WORK TASK – Please give every entry again, exactly as it reads.

MATERIAL SUPPLIED –
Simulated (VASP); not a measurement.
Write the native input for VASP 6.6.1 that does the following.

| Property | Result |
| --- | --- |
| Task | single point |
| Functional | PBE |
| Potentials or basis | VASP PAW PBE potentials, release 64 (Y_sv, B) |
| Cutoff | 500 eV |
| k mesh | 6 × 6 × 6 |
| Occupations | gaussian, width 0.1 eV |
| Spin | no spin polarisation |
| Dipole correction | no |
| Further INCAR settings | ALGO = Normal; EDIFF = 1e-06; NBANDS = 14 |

TASK ANSWER –
Simulated (VASP); not a measurement.
Write the native input for VASP 6.6.1 that does the following.

| Property | Result |
| --- | --- |
| Task | single point |
| Functional | PBE |
| Potentials or basis | VASP PAW PBE potentials, release 64 (Y_sv, B) |
| Cutoff | 500 eV |
| k mesh | 6 × 6 × 6 |
| Occupations | gaussian, width 0.1 eV |
| Spin | no spin polarisation |
| Dipole correction | no |
| Further INCAR settings | ALGO = Normal; EDIFF = 1e-06; NBANDS = 14 |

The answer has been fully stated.